**ACTION ITEM**
Give back, word for word, the lines in the listing below from the one holding "Screening candidate structures of Si2Sb2Te" down to the one holding "Computed with Ansatz, DFT", both ends included.

************

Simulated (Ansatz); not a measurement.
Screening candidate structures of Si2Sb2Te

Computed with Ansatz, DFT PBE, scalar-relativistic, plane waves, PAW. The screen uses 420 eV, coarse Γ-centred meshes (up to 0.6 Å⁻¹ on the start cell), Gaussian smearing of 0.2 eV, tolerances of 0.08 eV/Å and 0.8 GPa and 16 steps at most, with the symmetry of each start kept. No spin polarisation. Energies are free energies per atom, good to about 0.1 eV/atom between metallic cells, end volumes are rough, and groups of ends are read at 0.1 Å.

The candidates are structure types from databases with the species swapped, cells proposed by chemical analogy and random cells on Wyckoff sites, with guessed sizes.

************

**SOLUTION**
Screening candidate structures of Si2Sb2Te

Computed with Ansatz, DFT PBE, scalar-relativistic, plane waves, PAW. The screen uses 420 eV, coarse Γ-centred meshes (up to 0.6 Å⁻¹ on the start cell), Gaussian smearing of 0.2 eV, tolerances of 0.08 eV/Å and 0.8 GPa and 16 steps at most, with the symmetry of each start kept. No spin polarisation. Energies are free energies per atom, good to about 0.1 eV/atom between metallic cells, end volumes are rough, and groups of ends are read at 0.1 Å.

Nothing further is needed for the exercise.